## Task item
An exact copy of the listing is what is needed; please output it in full.

## The data
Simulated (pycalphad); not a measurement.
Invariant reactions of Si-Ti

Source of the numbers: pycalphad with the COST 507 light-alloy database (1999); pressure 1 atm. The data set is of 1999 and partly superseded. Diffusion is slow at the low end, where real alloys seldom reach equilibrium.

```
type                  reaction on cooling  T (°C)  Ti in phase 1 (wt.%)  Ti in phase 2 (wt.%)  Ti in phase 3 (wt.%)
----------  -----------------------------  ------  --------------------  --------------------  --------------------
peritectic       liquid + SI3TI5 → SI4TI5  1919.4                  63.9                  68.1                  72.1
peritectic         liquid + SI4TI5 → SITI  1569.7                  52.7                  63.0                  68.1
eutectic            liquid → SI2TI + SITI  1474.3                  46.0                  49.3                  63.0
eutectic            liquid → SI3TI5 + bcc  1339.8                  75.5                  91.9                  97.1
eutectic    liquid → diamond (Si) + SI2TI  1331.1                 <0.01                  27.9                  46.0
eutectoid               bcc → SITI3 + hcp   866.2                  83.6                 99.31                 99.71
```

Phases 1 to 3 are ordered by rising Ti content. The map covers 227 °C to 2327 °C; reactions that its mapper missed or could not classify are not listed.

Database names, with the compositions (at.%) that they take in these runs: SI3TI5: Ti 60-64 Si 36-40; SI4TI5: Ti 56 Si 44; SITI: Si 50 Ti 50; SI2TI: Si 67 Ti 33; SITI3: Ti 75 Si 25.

## Written answer
Simulated (pycalphad); not a measurement.
Invariant reactions of Si-Ti

Source of the numbers: pycalphad with the COST 507 light-alloy database (1999); pressure 1 atm. The data set is of 1999 and partly superseded. Diffusion is slow at the low end, where real alloys seldom reach equilibrium.

```
type                  reaction on cooling  T (°C)  Ti in phase 1 (wt.%)  Ti in phase 2 (wt.%)  Ti in phase 3 (wt.%)
----------  -----------------------------  ------  --------------------  --------------------  --------------------
peritectic       liquid + SI3TI5 → SI4TI5  1919.4                  63.9                  68.1                  72.1
peritectic         liquid + SI4TI5 → SITI  1569.7                  52.7                  63.0                  68.1
eutectic            liquid → SI2TI + SITI  1474.3                  46.0                  49.3                  63.0
eutectic            liquid → SI3TI5 + bcc  1339.8                  75.5                  91.9                  97.1
eutectic    liquid → diamond (Si) + SI2TI  1331.1                 <0.01                  27.9                  46.0
eutectoid               bcc → SITI3 + hcp   866.2                  83.6                 99.31                 99.71
```

Phases 1 to 3 are ordered by rising Ti content. The map covers 227 °C to 2327 °C; reactions that its mapper missed or could not classify are not listed.

Database names, with the compositions (at.%) that they take in these runs: SI3TI5: Ti 60-64 Si 36-40; SI4TI5: Ti 56 Si 44; SITI: Si 50 Ti 50; SI2TI: Si 67 Ti 33; SITI3: Ti 75 Si 25.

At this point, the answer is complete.